#### [Brief]
Repeat every record below exactly as written.

#### [Entries provided]
*****
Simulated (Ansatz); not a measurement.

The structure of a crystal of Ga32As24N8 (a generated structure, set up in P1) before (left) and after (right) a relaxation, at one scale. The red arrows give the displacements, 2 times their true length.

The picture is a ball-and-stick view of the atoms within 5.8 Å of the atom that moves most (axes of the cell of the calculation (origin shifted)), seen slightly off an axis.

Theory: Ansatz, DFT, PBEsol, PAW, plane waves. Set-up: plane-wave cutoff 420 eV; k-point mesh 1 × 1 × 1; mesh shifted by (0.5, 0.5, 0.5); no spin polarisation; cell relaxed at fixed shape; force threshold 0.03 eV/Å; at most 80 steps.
*****

#### [Response box]
Simulated (Ansatz); not a measurement.

The structure of a crystal of Ga32As24N8 (a generated structure, set up in P1) before (left) and after (right) a relaxation, at one scale. The red arrows give the displacements, 2 times their true length.

The picture is a ball-and-stick view of the atoms within 5.8 Å of the atom that moves most (axes of the cell of the calculation (origin shifted)), seen slightly off an axis.

Theory: Ansatz, DFT, PBEsol, PAW, plane waves. Set-up: plane-wave cutoff 420 eV; k-point mesh 1 × 1 × 1; mesh shifted by (0.5, 0.5, 0.5); no spin polarisation; cell relaxed at fixed shape; force threshold 0.03 eV/Å; at most 80 steps.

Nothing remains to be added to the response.